—————

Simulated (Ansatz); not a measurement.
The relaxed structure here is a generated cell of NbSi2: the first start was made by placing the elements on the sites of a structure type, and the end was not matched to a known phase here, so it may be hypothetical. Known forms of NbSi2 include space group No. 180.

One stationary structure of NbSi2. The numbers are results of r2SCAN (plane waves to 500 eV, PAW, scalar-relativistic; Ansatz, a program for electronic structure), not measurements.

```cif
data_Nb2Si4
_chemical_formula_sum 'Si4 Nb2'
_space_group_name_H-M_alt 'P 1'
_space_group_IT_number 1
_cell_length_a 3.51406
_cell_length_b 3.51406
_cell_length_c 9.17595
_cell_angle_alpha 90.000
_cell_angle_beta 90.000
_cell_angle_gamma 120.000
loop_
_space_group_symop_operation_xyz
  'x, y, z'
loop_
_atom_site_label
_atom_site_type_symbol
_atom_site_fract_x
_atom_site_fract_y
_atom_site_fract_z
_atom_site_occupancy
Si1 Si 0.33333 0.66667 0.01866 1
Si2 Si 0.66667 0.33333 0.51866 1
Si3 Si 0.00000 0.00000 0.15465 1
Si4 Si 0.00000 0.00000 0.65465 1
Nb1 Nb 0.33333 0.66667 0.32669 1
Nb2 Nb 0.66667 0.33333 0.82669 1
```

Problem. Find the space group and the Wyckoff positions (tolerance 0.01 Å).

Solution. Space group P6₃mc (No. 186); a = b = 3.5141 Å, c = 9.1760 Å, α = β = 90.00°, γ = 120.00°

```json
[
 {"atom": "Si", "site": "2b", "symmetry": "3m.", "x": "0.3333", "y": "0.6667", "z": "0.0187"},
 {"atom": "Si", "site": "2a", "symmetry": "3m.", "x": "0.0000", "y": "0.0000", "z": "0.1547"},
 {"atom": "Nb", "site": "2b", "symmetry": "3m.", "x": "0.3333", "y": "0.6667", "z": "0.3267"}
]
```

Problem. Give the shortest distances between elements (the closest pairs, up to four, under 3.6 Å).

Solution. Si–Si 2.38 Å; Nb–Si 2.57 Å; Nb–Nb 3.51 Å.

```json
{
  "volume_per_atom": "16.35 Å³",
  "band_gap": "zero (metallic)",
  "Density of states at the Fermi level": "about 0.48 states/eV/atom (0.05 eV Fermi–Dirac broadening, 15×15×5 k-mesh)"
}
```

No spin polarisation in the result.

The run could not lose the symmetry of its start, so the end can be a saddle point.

—————

Work task
Start with the line above that contains "Solution. Si–Si 2.38" and end with the line that contains "No spin polarisation in the result.". Write out those lines exactly, and only those.

Reply
Solution. Si–Si 2.38 Å; Nb–Si 2.57 Å; Nb–Nb 3.51 Å.

```json
{
  "volume_per_atom": "16.35 Å³",
  "band_gap": "zero (metallic)",
  "Density of states at the Fermi level": "about 0.48 states/eV/atom (0.05 eV Fermi–Dirac broadening, 15×15×5 k-mesh)"
}
```

No spin polarisation in the result.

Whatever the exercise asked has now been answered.